=== Begin Enclosure ===

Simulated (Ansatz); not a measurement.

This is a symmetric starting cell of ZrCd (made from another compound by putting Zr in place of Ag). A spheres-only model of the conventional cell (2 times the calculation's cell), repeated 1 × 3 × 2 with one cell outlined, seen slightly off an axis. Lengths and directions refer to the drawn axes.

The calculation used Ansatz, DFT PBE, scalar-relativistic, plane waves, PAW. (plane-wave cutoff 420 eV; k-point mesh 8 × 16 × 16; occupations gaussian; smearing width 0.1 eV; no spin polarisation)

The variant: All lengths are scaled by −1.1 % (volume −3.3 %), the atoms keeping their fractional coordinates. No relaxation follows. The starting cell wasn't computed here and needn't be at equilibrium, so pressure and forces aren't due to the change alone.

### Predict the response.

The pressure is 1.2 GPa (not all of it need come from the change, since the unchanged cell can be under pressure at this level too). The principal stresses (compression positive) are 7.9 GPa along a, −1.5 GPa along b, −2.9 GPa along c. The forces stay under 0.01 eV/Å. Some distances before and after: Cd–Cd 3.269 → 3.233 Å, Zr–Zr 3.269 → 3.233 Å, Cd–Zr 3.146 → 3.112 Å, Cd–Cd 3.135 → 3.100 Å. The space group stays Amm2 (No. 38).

=== End Enclosure ===

• _Action item_
Exact duplication is required for the lines above, from the line that contains "The calculation used" to the line that contains "### Predict the response.", inclusive; omit all others.

• _Answer section_
The calculation used Ansatz, DFT PBE, scalar-relativistic, plane waves, PAW. (plane-wave cutoff 420 eV; k-point mesh 8 × 16 × 16; occupations gaussian; smearing width 0.1 eV; no spin polarisation)

The variant: All lengths are scaled by −1.1 % (volume −3.3 %), the atoms keeping their fractional coordinates. No relaxation follows. The starting cell wasn't computed here and needn't be at equilibrium, so pressure and forces aren't due to the change alone.

### Predict the response.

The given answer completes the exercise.